Activity
Each line below should be restated word for word.

⟨

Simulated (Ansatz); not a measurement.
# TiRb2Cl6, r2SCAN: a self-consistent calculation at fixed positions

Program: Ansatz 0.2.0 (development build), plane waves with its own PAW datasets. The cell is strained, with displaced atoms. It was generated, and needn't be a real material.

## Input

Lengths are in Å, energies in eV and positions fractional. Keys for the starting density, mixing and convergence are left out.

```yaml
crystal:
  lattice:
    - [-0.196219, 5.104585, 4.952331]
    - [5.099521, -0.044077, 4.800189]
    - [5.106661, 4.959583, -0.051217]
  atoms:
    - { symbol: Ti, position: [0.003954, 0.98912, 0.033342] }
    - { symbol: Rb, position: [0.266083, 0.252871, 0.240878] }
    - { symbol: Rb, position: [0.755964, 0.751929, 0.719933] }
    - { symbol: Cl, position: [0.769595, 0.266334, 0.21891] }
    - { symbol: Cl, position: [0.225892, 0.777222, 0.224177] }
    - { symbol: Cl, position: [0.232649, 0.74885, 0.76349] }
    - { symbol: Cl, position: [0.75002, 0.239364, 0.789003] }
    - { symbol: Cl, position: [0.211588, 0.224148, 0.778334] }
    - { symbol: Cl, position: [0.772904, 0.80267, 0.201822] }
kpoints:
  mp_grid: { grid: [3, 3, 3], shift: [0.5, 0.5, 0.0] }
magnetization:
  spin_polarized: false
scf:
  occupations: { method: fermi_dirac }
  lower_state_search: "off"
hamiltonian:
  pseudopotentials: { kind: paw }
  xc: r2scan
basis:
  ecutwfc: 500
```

⟩

Answer section
Simulated (Ansatz); not a measurement.
# TiRb2Cl6, r2SCAN: a self-consistent calculation at fixed positions

Program: Ansatz 0.2.0 (development build), plane waves with its own PAW datasets. The cell is strained, with displaced atoms. It was generated, and needn't be a real material.

## Input

Lengths are in Å, energies in eV and positions fractional. Keys for the starting density, mixing and convergence are left out.

```yaml
crystal:
  lattice:
    - [-0.196219, 5.104585, 4.952331]
    - [5.099521, -0.044077, 4.800189]
    - [5.106661, 4.959583, -0.051217]
  atoms:
    - { symbol: Ti, position: [0.003954, 0.98912, 0.033342] }
    - { symbol: Rb, position: [0.266083, 0.252871, 0.240878] }
    - { symbol: Rb, position: [0.755964, 0.751929, 0.719933] }
    - { symbol: Cl, position: [0.769595, 0.266334, 0.21891] }
    - { symbol: Cl, position: [0.225892, 0.777222, 0.224177] }
    - { symbol: Cl, position: [0.232649, 0.74885, 0.76349] }
    - { symbol: Cl, position: [0.75002, 0.239364, 0.789003] }
    - { symbol: Cl, position: [0.211588, 0.224148, 0.778334] }
    - { symbol: Cl, position: [0.772904, 0.80267, 0.201822] }
kpoints:
  mp_grid: { grid: [3, 3, 3], shift: [0.5, 0.5, 0.0] }
magnetization:
  spin_polarized: false
scf:
  occupations: { method: fermi_dirac }
  lower_state_search: "off"
hamiltonian:
  pseudopotentials: { kind: paw }
  xc: r2scan
basis:
  ecutwfc: 500
```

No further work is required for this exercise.